========

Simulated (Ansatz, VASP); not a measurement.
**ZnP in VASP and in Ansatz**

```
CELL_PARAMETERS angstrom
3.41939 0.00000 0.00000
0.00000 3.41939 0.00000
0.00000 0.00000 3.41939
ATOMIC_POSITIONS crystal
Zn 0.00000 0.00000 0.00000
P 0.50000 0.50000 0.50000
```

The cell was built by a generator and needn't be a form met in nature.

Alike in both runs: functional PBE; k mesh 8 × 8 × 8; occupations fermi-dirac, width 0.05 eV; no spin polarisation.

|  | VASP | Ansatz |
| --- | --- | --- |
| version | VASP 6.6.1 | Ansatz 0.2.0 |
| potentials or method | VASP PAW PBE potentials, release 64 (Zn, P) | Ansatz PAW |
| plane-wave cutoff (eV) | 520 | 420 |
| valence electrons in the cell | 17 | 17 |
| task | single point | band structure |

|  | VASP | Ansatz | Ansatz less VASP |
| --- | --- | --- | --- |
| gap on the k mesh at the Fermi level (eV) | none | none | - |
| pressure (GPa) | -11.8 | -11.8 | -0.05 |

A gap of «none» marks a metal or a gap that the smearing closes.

========

Restate exactly the records above from their first line through the line that holds "Ansatz PAW |", please, including both and leaving out all others.

#### RESULT
Simulated (Ansatz, VASP); not a measurement.
**ZnP in VASP and in Ansatz**

```
CELL_PARAMETERS angstrom
3.41939 0.00000 0.00000
0.00000 3.41939 0.00000
0.00000 0.00000 3.41939
ATOMIC_POSITIONS crystal
Zn 0.00000 0.00000 0.00000
P 0.50000 0.50000 0.50000
```

The cell was built by a generator and needn't be a form met in nature.

Alike in both runs: functional PBE; k mesh 8 × 8 × 8; occupations fermi-dirac, width 0.05 eV; no spin polarisation.

|  | VASP | Ansatz |
| --- | --- | --- |
| version | VASP 6.6.1 | Ansatz 0.2.0 |
| potentials or method | VASP PAW PBE potentials, release 64 (Zn, P) | Ansatz PAW |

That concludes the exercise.